## Assignment
Transcribe exactly each line of the entries, from the opening line to the line with "The scattering region", with both of those lines included.

## Supplied material
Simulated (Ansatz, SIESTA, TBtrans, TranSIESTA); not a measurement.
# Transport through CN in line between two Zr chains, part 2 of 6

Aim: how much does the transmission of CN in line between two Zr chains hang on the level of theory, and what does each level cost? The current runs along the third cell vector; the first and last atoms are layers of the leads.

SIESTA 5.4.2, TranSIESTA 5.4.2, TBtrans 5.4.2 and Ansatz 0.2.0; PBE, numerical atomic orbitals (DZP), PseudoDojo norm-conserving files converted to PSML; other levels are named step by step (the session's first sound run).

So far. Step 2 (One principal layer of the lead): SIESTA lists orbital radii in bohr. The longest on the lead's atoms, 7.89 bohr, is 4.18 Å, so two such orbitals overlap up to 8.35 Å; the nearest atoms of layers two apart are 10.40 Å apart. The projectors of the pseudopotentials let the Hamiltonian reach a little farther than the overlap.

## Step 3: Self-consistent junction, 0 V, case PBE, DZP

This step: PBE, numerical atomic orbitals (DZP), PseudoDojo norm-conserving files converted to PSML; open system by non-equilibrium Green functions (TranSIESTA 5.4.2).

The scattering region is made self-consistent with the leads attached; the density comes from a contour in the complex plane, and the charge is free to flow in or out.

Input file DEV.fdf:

## Task result
Simulated (Ansatz, SIESTA, TBtrans, TranSIESTA); not a measurement.
# Transport through CN in line between two Zr chains, part 2 of 6

Aim: how much does the transmission of CN in line between two Zr chains hang on the level of theory, and what does each level cost? The current runs along the third cell vector; the first and last atoms are layers of the leads.

SIESTA 5.4.2, TranSIESTA 5.4.2, TBtrans 5.4.2 and Ansatz 0.2.0; PBE, numerical atomic orbitals (DZP), PseudoDojo norm-conserving files converted to PSML; other levels are named step by step (the session's first sound run).

So far. Step 2 (One principal layer of the lead): SIESTA lists orbital radii in bohr. The longest on the lead's atoms, 7.89 bohr, is 4.18 Å, so two such orbitals overlap up to 8.35 Å; the nearest atoms of layers two apart are 10.40 Å apart. The projectors of the pseudopotentials let the Hamiltonian reach a little farther than the overlap.

## Step 3: Self-consistent junction, 0 V, case PBE, DZP

This step: PBE, numerical atomic orbitals (DZP), PseudoDojo norm-conserving files converted to PSML; open system by non-equilibrium Green functions (TranSIESTA 5.4.2).

The scattering region is made self-consistent with the leads attached; the density comes from a contour in the complex plane, and the charge is free to flow in or out.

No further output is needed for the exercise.